- [WORK INSTRUCTION] The records must be repeated exactly and in their entirety.

(Beginning of DATA UNDER STUDY)

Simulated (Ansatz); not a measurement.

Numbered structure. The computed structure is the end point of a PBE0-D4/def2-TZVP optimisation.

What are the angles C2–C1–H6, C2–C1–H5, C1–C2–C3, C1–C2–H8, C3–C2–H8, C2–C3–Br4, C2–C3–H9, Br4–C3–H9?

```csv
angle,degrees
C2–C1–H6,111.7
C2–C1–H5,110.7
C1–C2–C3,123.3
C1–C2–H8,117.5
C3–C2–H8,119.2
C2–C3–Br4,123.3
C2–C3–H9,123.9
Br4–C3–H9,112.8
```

(End of DATA UNDER STUDY)

- [EXERCISE RESPONSE]
Simulated (Ansatz); not a measurement.

Numbered structure. The computed structure is the end point of a PBE0-D4/def2-TZVP optimisation.

What are the angles C2–C1–H6, C2–C1–H5, C1–C2–C3, C1–C2–H8, C3–C2–H8, C2–C3–Br4, C2–C3–H9, Br4–C3–H9?

```csv
angle,degrees
C2–C1–H6,111.7
C2–C1–H5,110.7
C1–C2–C3,123.3
C1–C2–H8,117.5
C3–C2–H8,119.2
C2–C3–Br4,123.3
C2–C3–H9,123.9
Br4–C3–H9,112.8
```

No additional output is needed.